ACTION ITEM: Transcribe each of the entries exactly.

DATA SHOWN:
[Start of Attachment]

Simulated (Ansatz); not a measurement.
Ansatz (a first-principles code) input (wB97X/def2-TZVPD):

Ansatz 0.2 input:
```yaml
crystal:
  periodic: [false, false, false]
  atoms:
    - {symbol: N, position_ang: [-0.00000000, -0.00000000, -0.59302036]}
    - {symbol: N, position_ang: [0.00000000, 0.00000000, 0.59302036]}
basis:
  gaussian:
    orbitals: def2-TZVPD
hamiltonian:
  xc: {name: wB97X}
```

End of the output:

[End of Attachment]

PROBLEM SOLUTION:
Simulated (Ansatz); not a measurement.
Ansatz (a first-principles code) input (wB97X/def2-TZVPD):

Ansatz 0.2 input:
```yaml
crystal:
  periodic: [false, false, false]
  atoms:
    - {symbol: N, position_ang: [-0.00000000, -0.00000000, -0.59302036]}
    - {symbol: N, position_ang: [0.00000000, 0.00000000, 0.59302036]}
basis:
  gaussian:
    orbitals: def2-TZVPD
hamiltonian:
  xc: {name: wB97X}
```

End of the output:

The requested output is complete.